> [Given records]
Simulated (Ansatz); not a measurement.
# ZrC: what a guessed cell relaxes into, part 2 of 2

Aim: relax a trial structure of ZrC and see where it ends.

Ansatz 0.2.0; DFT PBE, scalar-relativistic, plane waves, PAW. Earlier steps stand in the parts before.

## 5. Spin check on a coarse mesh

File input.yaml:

> [Task item] The records above are to be repeated exactly, in their entirety.

> [Worked solution]
Simulated (Ansatz); not a measurement.
# ZrC: what a guessed cell relaxes into, part 2 of 2

Aim: relax a trial structure of ZrC and see where it ends.

Ansatz 0.2.0; DFT PBE, scalar-relativistic, plane waves, PAW. Earlier steps stand in the parts before.

## 5. Spin check on a coarse mesh

File input.yaml:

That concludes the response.